§ **INFORMATION SUPPLIED**:
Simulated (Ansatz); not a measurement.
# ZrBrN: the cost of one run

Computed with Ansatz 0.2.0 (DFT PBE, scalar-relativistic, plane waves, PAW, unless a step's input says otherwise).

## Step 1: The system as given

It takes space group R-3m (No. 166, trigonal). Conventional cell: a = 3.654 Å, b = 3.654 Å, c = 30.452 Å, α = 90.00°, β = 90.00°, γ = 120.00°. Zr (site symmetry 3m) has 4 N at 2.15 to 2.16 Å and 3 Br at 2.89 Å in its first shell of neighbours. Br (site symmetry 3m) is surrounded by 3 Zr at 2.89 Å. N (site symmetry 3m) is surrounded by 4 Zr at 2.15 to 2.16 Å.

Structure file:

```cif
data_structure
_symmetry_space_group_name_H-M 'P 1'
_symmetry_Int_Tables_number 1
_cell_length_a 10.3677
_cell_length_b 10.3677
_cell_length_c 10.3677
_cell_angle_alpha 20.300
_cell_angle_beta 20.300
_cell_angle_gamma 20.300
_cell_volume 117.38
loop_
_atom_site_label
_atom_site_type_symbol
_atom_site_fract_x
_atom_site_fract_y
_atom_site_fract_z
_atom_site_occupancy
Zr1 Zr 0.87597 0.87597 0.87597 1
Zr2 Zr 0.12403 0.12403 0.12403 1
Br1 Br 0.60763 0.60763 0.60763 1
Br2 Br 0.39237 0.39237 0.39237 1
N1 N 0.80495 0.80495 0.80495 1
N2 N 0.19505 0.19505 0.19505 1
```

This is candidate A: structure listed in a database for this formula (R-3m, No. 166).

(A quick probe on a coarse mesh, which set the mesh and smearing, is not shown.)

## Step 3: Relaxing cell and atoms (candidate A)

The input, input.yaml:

§ **REQUIRED ACTION**: Repeat, word for word, the lines from the start of the records to the line that contains "This is candidate", both of them included, and no others.

§ **EXERCISE SOLUTION**:
Simulated (Ansatz); not a measurement.
# ZrBrN: the cost of one run

Computed with Ansatz 0.2.0 (DFT PBE, scalar-relativistic, plane waves, PAW, unless a step's input says otherwise).

## Step 1: The system as given

It takes space group R-3m (No. 166, trigonal). Conventional cell: a = 3.654 Å, b = 3.654 Å, c = 30.452 Å, α = 90.00°, β = 90.00°, γ = 120.00°. Zr (site symmetry 3m) has 4 N at 2.15 to 2.16 Å and 3 Br at 2.89 Å in its first shell of neighbours. Br (site symmetry 3m) is surrounded by 3 Zr at 2.89 Å. N (site symmetry 3m) is surrounded by 4 Zr at 2.15 to 2.16 Å.

Structure file:

```cif
data_structure
_symmetry_space_group_name_H-M 'P 1'
_symmetry_Int_Tables_number 1
_cell_length_a 10.3677
_cell_length_b 10.3677
_cell_length_c 10.3677
_cell_angle_alpha 20.300
_cell_angle_beta 20.300
_cell_angle_gamma 20.300
_cell_volume 117.38
loop_
_atom_site_label
_atom_site_type_symbol
_atom_site_fract_x
_atom_site_fract_y
_atom_site_fract_z
_atom_site_occupancy
Zr1 Zr 0.87597 0.87597 0.87597 1
Zr2 Zr 0.12403 0.12403 0.12403 1
Br1 Br 0.60763 0.60763 0.60763 1
Br2 Br 0.39237 0.39237 0.39237 1
N1 N 0.80495 0.80495 0.80495 1
N2 N 0.19505 0.19505 0.19505 1
```

This is candidate A: structure listed in a database for this formula (R-3m, No. 166).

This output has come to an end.